## Work request
From the first line of the records down to the one that holds "(1) What are", transcribe each line exactly and add nothing.

## Supplied data
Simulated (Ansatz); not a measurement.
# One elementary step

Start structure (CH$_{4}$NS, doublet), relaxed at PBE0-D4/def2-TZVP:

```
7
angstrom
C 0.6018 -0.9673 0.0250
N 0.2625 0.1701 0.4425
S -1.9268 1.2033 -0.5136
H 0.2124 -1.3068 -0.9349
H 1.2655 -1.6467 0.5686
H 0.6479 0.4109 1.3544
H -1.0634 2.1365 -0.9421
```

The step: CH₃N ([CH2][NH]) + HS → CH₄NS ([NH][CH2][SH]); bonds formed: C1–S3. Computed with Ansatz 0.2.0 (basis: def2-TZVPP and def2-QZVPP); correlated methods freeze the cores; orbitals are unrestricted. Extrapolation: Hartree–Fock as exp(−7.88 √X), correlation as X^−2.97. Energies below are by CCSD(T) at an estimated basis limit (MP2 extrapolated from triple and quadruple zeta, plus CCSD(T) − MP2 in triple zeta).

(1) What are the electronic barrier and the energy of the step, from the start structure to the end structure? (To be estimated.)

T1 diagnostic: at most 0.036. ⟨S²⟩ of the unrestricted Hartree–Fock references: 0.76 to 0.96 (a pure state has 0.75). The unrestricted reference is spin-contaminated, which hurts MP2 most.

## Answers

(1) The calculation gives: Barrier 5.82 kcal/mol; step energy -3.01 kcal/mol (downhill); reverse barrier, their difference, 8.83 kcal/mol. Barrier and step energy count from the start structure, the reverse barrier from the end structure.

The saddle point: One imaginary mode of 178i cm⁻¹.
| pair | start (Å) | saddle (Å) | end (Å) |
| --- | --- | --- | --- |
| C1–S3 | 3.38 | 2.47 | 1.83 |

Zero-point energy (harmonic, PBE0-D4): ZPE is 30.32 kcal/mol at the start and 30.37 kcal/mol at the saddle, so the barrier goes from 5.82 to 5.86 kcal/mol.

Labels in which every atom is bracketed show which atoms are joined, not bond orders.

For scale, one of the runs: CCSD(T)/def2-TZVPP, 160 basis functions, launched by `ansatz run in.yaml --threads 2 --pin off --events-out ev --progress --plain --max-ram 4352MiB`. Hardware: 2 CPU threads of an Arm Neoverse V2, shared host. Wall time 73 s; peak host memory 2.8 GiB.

## Worked solution
Simulated (Ansatz); not a measurement.
# One elementary step

Start structure (CH$_{4}$NS, doublet), relaxed at PBE0-D4/def2-TZVP:

```
7
angstrom
C 0.6018 -0.9673 0.0250
N 0.2625 0.1701 0.4425
S -1.9268 1.2033 -0.5136
H 0.2124 -1.3068 -0.9349
H 1.2655 -1.6467 0.5686
H 0.6479 0.4109 1.3544
H -1.0634 2.1365 -0.9421
```

The step: CH₃N ([CH2][NH]) + HS → CH₄NS ([NH][CH2][SH]); bonds formed: C1–S3. Computed with Ansatz 0.2.0 (basis: def2-TZVPP and def2-QZVPP); correlated methods freeze the cores; orbitals are unrestricted. Extrapolation: Hartree–Fock as exp(−7.88 √X), correlation as X^−2.97. Energies below are by CCSD(T) at an estimated basis limit (MP2 extrapolated from triple and quadruple zeta, plus CCSD(T) − MP2 in triple zeta).

(1) What are the electronic barrier and the energy of the step, from the start structure to the end structure? (To be estimated.)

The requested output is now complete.